[Information provided Boundary: Start]

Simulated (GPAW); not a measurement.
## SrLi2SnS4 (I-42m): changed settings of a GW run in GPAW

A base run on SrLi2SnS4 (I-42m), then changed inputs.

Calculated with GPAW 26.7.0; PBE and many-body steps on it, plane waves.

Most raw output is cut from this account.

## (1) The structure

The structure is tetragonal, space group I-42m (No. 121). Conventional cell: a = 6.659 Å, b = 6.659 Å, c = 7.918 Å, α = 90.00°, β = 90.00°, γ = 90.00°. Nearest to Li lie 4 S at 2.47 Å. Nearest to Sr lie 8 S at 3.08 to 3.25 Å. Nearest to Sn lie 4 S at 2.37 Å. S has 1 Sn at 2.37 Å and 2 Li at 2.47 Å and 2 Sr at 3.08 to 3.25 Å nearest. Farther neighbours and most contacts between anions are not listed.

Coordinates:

[Information provided Boundary: End]

### Work request
An exact, complete copy of the lines above from the one with "## SrLi2SnS4 (I-42m): changed" through the one with "## (1) The structure" is the whole answer.

### Answer section
## SrLi2SnS4 (I-42m): changed settings of a GW run in GPAW

A base run on SrLi2SnS4 (I-42m), then changed inputs.

Calculated with GPAW 26.7.0; PBE and many-body steps on it, plane waves.

Most raw output is cut from this account.

## (1) The structure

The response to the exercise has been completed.